- Opening Delimiter -

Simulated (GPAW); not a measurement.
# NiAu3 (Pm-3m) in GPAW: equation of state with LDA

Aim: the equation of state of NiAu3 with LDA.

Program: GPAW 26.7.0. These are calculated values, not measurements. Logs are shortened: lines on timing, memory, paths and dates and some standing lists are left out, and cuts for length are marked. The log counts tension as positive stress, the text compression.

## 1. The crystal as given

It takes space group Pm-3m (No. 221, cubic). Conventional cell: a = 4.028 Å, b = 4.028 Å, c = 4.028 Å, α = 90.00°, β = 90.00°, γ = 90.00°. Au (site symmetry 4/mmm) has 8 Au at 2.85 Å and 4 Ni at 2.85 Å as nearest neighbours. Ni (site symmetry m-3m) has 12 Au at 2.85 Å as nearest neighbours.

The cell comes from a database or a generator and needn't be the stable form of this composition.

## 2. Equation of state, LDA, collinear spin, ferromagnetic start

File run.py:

- Closing Delimiter -

EXERCISE
Exactly the lines running from the top of the records to the line that contains "Program: GPAW 26.7.0.", inclusive, must be set down, and nothing more.

WRITTEN REPLY
Simulated (GPAW); not a measurement.
# NiAu3 (Pm-3m) in GPAW: equation of state with LDA

Aim: the equation of state of NiAu3 with LDA.

Program: GPAW 26.7.0. These are calculated values, not measurements. Logs are shortened: lines on timing, memory, paths and dates and some standing lists are left out, and cuts for length are marked. The log counts tension as positive stress, the text compression.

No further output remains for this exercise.